RECORDS SUPPLIED
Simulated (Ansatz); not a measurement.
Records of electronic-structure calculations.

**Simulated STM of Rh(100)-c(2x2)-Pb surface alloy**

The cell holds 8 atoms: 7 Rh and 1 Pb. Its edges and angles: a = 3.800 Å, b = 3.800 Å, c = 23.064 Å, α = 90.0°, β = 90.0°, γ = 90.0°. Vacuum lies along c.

WORK ORDER
Whatever else the listing above holds, retype exactly only the lines from the one containing "Records of electronic-structure calculations." to the one containing "Rh(100)-c(2x2)-Pb surface alloy**", both ends kept.

ANSWER AREA
Records of electronic-structure calculations.

**Simulated STM of Rh(100)-c(2x2)-Pb surface alloy**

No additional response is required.